━━━━
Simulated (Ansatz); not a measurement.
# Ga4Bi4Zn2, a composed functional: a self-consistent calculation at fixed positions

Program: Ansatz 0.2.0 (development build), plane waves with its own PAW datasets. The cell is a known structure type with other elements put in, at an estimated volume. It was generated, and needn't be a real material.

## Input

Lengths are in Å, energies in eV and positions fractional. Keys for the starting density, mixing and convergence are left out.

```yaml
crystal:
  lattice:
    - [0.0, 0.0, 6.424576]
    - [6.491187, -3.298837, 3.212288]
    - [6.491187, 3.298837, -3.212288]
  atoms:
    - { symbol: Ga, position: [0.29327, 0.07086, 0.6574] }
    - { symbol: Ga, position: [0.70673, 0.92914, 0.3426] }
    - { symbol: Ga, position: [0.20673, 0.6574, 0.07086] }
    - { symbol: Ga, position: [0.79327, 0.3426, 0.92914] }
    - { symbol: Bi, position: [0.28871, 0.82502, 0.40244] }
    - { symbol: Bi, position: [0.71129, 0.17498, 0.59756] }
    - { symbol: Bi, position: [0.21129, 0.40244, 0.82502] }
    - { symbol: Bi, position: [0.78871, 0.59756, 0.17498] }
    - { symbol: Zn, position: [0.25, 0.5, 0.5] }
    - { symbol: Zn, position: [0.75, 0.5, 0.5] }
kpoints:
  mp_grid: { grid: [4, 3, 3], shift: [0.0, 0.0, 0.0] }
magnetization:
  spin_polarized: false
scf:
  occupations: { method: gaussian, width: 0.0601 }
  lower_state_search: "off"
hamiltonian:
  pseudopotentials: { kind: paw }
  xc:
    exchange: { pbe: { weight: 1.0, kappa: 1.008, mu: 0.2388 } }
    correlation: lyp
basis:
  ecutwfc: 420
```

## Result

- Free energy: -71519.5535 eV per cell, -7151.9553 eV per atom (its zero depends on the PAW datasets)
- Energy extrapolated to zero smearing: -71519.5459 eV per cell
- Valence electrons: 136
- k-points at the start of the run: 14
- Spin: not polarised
━━━━

**WORK REQUEST:** Each line in the listing above from the one containing "- Valence electrons: 136" through the one containing "- k-points at the start of the run: 14" should be repeated exactly, and no other line.

**ANSWER SPACE:**
- Valence electrons: 136
- k-points at the start of the run: 14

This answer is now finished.